§ Required action
A set of records appears below. Print them all, word for word.

§ Data extracts
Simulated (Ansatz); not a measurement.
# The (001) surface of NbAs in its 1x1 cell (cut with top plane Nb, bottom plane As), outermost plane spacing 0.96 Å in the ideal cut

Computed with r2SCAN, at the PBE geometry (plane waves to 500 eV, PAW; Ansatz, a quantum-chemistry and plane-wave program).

§ Written answer
Simulated (Ansatz); not a measurement.
# The (001) surface of NbAs in its 1x1 cell (cut with top plane Nb, bottom plane As), outermost plane spacing 0.96 Å in the ideal cut

Computed with r2SCAN, at the PBE geometry (plane waves to 500 eV, PAW; Ansatz, a quantum-chemistry and plane-wave program).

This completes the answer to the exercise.